# REQUIRED ACTION
Exactly the lines from the top of the records below through the one containing "Q: What will" must be set down, with no line added or dropped.

━━━ INFORMATION SHOWN ━━━
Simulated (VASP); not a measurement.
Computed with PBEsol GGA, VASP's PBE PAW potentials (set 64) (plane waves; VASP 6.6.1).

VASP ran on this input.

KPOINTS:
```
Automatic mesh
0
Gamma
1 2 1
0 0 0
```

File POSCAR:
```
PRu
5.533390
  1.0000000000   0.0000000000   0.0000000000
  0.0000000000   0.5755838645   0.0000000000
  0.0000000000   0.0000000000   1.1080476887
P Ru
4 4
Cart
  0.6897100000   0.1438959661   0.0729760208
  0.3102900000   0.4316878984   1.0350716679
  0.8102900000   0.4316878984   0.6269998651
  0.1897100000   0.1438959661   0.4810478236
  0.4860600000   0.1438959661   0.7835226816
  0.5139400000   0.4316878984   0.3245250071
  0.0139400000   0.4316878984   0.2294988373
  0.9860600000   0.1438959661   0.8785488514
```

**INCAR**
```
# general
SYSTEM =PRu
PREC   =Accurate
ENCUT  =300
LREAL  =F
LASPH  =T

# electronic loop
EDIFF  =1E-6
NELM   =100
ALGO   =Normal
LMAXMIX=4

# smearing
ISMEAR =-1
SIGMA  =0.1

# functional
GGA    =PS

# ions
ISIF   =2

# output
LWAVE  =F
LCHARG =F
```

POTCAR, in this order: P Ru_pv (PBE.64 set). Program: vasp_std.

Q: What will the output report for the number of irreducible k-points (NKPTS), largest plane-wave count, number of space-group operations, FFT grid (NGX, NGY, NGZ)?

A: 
━━━

# RESPONSE AREA
Simulated (VASP); not a measurement.
Computed with PBEsol GGA, VASP's PBE PAW potentials (set 64) (plane waves; VASP 6.6.1).

VASP ran on this input.

KPOINTS:
```
Automatic mesh
0
Gamma
1 2 1
0 0 0
```

File POSCAR:
```
PRu
5.533390
  1.0000000000   0.0000000000   0.0000000000
  0.0000000000   0.5755838645   0.0000000000
  0.0000000000   0.0000000000   1.1080476887
P Ru
4 4
Cart
  0.6897100000   0.1438959661   0.0729760208
  0.3102900000   0.4316878984   1.0350716679
  0.8102900000   0.4316878984   0.6269998651
  0.1897100000   0.1438959661   0.4810478236
  0.4860600000   0.1438959661   0.7835226816
  0.5139400000   0.4316878984   0.3245250071
  0.0139400000   0.4316878984   0.2294988373
  0.9860600000   0.1438959661   0.8785488514
```

**INCAR**
```
# general
SYSTEM =PRu
PREC   =Accurate
ENCUT  =300
LREAL  =F
LASPH  =T

# electronic loop
EDIFF  =1E-6
NELM   =100
ALGO   =Normal
LMAXMIX=4

# smearing
ISMEAR =-1
SIGMA  =0.1

# functional
GGA    =PS

# ions
ISIF   =2

# output
LWAVE  =F
LCHARG =F
```

POTCAR, in this order: P Ru_pv (PBE.64 set). Program: vasp_std.

Q: What will the output report for the number of irreducible k-points (NKPTS), largest plane-wave count, number of space-group operations, FFT grid (NGX, NGY, NGZ)?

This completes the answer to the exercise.